— Exercise —
With every line kept intact, print the entries that appear below.

— Data extract —
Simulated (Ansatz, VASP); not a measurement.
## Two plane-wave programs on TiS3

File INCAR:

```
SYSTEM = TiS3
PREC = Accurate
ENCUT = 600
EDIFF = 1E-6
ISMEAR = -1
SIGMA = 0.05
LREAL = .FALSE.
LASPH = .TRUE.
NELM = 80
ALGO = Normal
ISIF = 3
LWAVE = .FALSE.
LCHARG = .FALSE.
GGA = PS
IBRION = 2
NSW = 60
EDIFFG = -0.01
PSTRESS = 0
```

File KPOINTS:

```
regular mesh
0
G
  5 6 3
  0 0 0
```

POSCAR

— Written answer —
Simulated (Ansatz, VASP); not a measurement.
## Two plane-wave programs on TiS3

File INCAR:

```
SYSTEM = TiS3
PREC = Accurate
ENCUT = 600
EDIFF = 1E-6
ISMEAR = -1
SIGMA = 0.05
LREAL = .FALSE.
LASPH = .TRUE.
NELM = 80
ALGO = Normal
ISIF = 3
LWAVE = .FALSE.
LCHARG = .FALSE.
GGA = PS
IBRION = 2
NSW = 60
EDIFFG = -0.01
PSTRESS = 0
```

File KPOINTS:

```
regular mesh
0
G
  5 6 3
  0 0 0
```

POSCAR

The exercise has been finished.